====
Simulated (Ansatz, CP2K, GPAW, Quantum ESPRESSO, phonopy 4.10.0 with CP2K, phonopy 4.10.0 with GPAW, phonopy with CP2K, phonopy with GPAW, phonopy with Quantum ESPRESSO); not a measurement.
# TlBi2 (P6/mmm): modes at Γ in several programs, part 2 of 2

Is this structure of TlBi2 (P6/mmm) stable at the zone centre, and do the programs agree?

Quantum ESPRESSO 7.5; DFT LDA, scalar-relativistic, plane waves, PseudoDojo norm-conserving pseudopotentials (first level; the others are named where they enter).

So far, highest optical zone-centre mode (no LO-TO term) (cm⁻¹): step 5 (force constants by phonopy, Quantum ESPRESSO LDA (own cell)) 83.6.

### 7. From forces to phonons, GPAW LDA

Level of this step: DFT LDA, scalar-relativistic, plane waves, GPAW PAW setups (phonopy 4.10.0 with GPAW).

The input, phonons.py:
====

Assignment.
Give the lines again, exactly as they stand, from the beginning of the data through the line with "Level of this".

Answer area.
Simulated (Ansatz, CP2K, GPAW, Quantum ESPRESSO, phonopy 4.10.0 with CP2K, phonopy 4.10.0 with GPAW, phonopy with CP2K, phonopy with GPAW, phonopy with Quantum ESPRESSO); not a measurement.
# TlBi2 (P6/mmm): modes at Γ in several programs, part 2 of 2

Is this structure of TlBi2 (P6/mmm) stable at the zone centre, and do the programs agree?

Quantum ESPRESSO 7.5; DFT LDA, scalar-relativistic, plane waves, PseudoDojo norm-conserving pseudopotentials (first level; the others are named where they enter).

So far, highest optical zone-centre mode (no LO-TO term) (cm⁻¹): step 5 (force constants by phonopy, Quantum ESPRESSO LDA (own cell)) 83.6.

### 7. From forces to phonons, GPAW LDA

Level of this step: DFT LDA, scalar-relativistic, plane waves, GPAW PAW setups (phonopy 4.10.0 with GPAW).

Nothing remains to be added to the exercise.